▶ [Information]
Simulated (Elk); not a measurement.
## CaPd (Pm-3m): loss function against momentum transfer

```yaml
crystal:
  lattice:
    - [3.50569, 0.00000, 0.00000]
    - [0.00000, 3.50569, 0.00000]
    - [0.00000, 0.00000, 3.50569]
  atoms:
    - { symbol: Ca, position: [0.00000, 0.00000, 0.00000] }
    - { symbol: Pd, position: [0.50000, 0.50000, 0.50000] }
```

▶ [Brief] Repeat all entries. Match them exactly.

▶ [Worked solution]
Simulated (Elk); not a measurement.
## CaPd (Pm-3m): loss function against momentum transfer

```yaml
crystal:
  lattice:
    - [3.50569, 0.00000, 0.00000]
    - [0.00000, 3.50569, 0.00000]
    - [0.00000, 0.00000, 3.50569]
  atoms:
    - { symbol: Ca, position: [0.00000, 0.00000, 0.00000] }
    - { symbol: Pd, position: [0.50000, 0.50000, 0.50000] }
```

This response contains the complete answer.